[[ DATA EXTRACTS open ]]

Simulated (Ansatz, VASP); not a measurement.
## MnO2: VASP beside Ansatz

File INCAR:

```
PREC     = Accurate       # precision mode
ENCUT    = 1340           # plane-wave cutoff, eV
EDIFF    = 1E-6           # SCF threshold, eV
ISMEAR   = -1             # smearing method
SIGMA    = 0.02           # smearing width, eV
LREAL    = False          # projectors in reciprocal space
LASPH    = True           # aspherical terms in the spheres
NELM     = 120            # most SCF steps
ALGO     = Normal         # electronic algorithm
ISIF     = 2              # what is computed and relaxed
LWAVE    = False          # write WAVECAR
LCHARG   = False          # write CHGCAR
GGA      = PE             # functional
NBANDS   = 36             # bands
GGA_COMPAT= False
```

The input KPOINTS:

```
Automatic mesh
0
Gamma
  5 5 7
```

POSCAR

[[ DATA EXTRACTS closed ]]

- [BRIEF] Your answer must be the full listing above, reproduced exactly.

- [YOUR SOLUTION]
Simulated (Ansatz, VASP); not a measurement.
## MnO2: VASP beside Ansatz

File INCAR:

```
PREC     = Accurate       # precision mode
ENCUT    = 1340           # plane-wave cutoff, eV
EDIFF    = 1E-6           # SCF threshold, eV
ISMEAR   = -1             # smearing method
SIGMA    = 0.02           # smearing width, eV
LREAL    = False          # projectors in reciprocal space
LASPH    = True           # aspherical terms in the spheres
NELM     = 120            # most SCF steps
ALGO     = Normal         # electronic algorithm
ISIF     = 2              # what is computed and relaxed
LWAVE    = False          # write WAVECAR
LCHARG   = False          # write CHGCAR
GGA      = PE             # functional
NBANDS   = 36             # bands
GGA_COMPAT= False
```

The input KPOINTS:

```
Automatic mesh
0
Gamma
  5 5 7
```

POSCAR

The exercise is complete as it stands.